* [ACTION ITEM]
Retype word for word the lines of the data below, from the first to the one bearing "- Spin: not polarised", with that one included.

* [RECORDS PROVIDED]
● ● ● ●

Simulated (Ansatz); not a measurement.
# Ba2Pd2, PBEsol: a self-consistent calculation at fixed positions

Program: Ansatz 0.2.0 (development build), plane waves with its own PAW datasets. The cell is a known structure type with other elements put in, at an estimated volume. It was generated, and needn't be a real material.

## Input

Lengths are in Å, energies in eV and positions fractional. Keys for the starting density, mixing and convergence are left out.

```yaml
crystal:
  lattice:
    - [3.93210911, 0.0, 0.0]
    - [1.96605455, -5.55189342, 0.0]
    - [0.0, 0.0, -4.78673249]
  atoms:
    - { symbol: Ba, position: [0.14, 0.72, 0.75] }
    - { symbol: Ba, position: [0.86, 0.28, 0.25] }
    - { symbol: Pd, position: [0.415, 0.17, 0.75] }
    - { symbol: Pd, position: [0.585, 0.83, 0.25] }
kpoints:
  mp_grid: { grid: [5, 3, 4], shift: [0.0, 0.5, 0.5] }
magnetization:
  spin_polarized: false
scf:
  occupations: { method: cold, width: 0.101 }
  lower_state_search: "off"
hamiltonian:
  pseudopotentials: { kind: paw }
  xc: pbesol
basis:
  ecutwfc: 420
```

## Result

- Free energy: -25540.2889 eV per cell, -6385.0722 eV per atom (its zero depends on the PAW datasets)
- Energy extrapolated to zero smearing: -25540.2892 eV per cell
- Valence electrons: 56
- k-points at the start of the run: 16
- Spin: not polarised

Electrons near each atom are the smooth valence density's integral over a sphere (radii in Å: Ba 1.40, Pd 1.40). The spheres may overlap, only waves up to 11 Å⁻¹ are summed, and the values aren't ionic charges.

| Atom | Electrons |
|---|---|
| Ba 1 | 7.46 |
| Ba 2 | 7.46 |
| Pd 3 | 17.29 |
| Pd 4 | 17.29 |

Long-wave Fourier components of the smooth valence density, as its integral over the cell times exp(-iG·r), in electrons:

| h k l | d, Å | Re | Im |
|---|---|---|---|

● ● ● ●

* [TASK ANSWER]
Simulated (Ansatz); not a measurement.
# Ba2Pd2, PBEsol: a self-consistent calculation at fixed positions

Program: Ansatz 0.2.0 (development build), plane waves with its own PAW datasets. The cell is a known structure type with other elements put in, at an estimated volume. It was generated, and needn't be a real material.

## Input

Lengths are in Å, energies in eV and positions fractional. Keys for the starting density, mixing and convergence are left out.

```yaml
crystal:
  lattice:
    - [3.93210911, 0.0, 0.0]
    - [1.96605455, -5.55189342, 0.0]
    - [0.0, 0.0, -4.78673249]
  atoms:
    - { symbol: Ba, position: [0.14, 0.72, 0.75] }
    - { symbol: Ba, position: [0.86, 0.28, 0.25] }
    - { symbol: Pd, position: [0.415, 0.17, 0.75] }
    - { symbol: Pd, position: [0.585, 0.83, 0.25] }
kpoints:
  mp_grid: { grid: [5, 3, 4], shift: [0.0, 0.5, 0.5] }
magnetization:
  spin_polarized: false
scf:
  occupations: { method: cold, width: 0.101 }
  lower_state_search: "off"
hamiltonian:
  pseudopotentials: { kind: paw }
  xc: pbesol
basis:
  ecutwfc: 420
```

## Result

- Free energy: -25540.2889 eV per cell, -6385.0722 eV per atom (its zero depends on the PAW datasets)
- Energy extrapolated to zero smearing: -25540.2892 eV per cell
- Valence electrons: 56
- k-points at the start of the run: 16
- Spin: not polarised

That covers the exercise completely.